→ **WORK ITEM**:
The data should be duplicated exactly, with every word kept as it is.

■ ■ ■
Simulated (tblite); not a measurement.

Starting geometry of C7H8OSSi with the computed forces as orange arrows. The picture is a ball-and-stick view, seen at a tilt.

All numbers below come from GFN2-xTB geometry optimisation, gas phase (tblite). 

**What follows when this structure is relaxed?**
■ ■ ■

→ **EXERCISE OUTPUT**:
Simulated (tblite); not a measurement.

Starting geometry of C7H8OSSi with the computed forces as orange arrows. The picture is a ball-and-stick view, seen at a tilt.

All numbers below come from GFN2-xTB geometry optimisation, gas phase (tblite). 

**What follows when this structure is relaxed?**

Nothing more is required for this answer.